* [ASSIGNMENT]:
Copy word for word the lines from the start of the records through the line that contains "# I6Tl2Pb2, r2SCAN: a", both included.

━━━━━ INPUT DATA

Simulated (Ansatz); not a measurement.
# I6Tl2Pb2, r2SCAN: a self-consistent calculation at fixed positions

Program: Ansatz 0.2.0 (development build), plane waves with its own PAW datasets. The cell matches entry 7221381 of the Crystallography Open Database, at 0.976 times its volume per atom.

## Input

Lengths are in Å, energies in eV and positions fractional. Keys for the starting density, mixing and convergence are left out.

━━━━━━━━━━

* [WORKED SOLUTION]:
Simulated (Ansatz); not a measurement.
# I6Tl2Pb2, r2SCAN: a self-consistent calculation at fixed positions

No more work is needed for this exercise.